Down to the last line, copy the records below without any change.

────────────────────

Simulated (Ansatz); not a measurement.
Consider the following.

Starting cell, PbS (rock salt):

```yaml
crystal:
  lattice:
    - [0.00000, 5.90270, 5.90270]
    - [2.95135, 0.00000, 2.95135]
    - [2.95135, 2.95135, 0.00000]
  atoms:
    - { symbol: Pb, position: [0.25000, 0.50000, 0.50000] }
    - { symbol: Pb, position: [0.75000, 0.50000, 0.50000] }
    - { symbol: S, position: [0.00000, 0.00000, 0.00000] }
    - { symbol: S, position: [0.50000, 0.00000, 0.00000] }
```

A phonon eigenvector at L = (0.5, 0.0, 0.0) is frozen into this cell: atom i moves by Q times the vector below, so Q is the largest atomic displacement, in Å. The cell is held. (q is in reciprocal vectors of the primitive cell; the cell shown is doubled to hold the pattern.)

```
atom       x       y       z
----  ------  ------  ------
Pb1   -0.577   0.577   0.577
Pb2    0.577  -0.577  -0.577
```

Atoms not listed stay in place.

────────────────────

◆ REPLY:
Simulated (Ansatz); not a measurement.
Consider the following.

Starting cell, PbS (rock salt):

```yaml
crystal:
  lattice:
    - [0.00000, 5.90270, 5.90270]
    - [2.95135, 0.00000, 2.95135]
    - [2.95135, 2.95135, 0.00000]
  atoms:
    - { symbol: Pb, position: [0.25000, 0.50000, 0.50000] }
    - { symbol: Pb, position: [0.75000, 0.50000, 0.50000] }
    - { symbol: S, position: [0.00000, 0.00000, 0.00000] }
    - { symbol: S, position: [0.50000, 0.00000, 0.00000] }
```

A phonon eigenvector at L = (0.5, 0.0, 0.0) is frozen into this cell: atom i moves by Q times the vector below, so Q is the largest atomic displacement, in Å. The cell is held. (q is in reciprocal vectors of the primitive cell; the cell shown is doubled to hold the pattern.)

```
atom       x       y       z
----  ------  ------  ------
Pb1   -0.577   0.577   0.577
Pb2    0.577  -0.577  -0.577
```

Atoms not listed stay in place.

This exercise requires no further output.